WORK ITEM:
Return every line of the listing below, unchanged, from its first line to the line holding "Computed with Ansatz", that line included.

RECORDED INFORMATION:
****************

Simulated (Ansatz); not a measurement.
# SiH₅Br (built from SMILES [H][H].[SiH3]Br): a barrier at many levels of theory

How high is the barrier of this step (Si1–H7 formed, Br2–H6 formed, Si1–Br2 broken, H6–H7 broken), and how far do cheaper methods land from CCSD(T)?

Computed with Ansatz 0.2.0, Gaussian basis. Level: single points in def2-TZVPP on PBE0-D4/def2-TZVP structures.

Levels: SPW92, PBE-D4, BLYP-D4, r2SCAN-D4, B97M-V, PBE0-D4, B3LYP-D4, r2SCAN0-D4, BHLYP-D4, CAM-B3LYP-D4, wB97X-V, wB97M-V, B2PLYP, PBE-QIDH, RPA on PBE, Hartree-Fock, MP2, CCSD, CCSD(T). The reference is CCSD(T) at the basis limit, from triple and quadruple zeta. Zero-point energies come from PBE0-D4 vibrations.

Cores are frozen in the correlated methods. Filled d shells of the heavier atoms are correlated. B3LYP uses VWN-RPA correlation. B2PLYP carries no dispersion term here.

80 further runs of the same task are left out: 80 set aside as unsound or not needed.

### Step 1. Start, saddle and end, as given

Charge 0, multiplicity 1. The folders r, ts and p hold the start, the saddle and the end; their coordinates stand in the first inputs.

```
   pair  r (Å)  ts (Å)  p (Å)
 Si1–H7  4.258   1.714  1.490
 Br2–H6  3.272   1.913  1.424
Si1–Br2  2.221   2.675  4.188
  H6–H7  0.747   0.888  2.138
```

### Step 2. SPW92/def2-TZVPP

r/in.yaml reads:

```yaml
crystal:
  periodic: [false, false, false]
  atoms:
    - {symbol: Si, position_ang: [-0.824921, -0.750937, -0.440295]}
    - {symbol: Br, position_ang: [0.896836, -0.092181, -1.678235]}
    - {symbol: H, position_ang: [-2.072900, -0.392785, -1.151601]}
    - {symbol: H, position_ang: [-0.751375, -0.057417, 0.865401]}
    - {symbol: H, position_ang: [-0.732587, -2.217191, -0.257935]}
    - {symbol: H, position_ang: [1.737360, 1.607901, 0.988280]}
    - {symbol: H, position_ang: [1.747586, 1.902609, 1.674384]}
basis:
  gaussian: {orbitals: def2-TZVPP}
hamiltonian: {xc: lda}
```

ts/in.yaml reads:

****************

YOUR SOLUTION:
Simulated (Ansatz); not a measurement.
# SiH₅Br (built from SMILES [H][H].[SiH3]Br): a barrier at many levels of theory

How high is the barrier of this step (Si1–H7 formed, Br2–H6 formed, Si1–Br2 broken, H6–H7 broken), and how far do cheaper methods land from CCSD(T)?

Computed with Ansatz 0.2.0, Gaussian basis. Level: single points in def2-TZVPP on PBE0-D4/def2-TZVP structures.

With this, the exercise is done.